ACTION ITEM » Provide the data again in its entirety, exactly as given.

** Opening MATERIAL SHOWN block **
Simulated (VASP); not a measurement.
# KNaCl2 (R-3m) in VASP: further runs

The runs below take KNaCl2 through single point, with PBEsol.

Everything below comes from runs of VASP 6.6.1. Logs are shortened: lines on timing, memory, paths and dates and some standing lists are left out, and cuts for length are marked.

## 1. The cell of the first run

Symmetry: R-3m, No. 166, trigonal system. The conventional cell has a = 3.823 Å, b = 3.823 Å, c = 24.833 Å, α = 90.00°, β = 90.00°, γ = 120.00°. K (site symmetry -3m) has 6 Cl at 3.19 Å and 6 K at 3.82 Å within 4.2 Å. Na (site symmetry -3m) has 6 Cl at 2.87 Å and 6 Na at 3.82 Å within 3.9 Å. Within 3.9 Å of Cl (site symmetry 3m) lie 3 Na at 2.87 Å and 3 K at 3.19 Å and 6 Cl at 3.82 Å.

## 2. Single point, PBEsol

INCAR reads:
** Closing MATERIAL SHOWN block **

ANSWER SECTION »
Simulated (VASP); not a measurement.
# KNaCl2 (R-3m) in VASP: further runs

The runs below take KNaCl2 through single point, with PBEsol.

Everything below comes from runs of VASP 6.6.1. Logs are shortened: lines on timing, memory, paths and dates and some standing lists are left out, and cuts for length are marked.

## 1. The cell of the first run

Symmetry: R-3m, No. 166, trigonal system. The conventional cell has a = 3.823 Å, b = 3.823 Å, c = 24.833 Å, α = 90.00°, β = 90.00°, γ = 120.00°. K (site symmetry -3m) has 6 Cl at 3.19 Å and 6 K at 3.82 Å within 4.2 Å. Na (site symmetry -3m) has 6 Cl at 2.87 Å and 6 Na at 3.82 Å within 3.9 Å. Within 3.9 Å of Cl (site symmetry 3m) lie 3 Na at 2.87 Å and 3 K at 3.19 Å and 6 Cl at 3.82 Å.

## 2. Single point, PBEsol

INCAR reads:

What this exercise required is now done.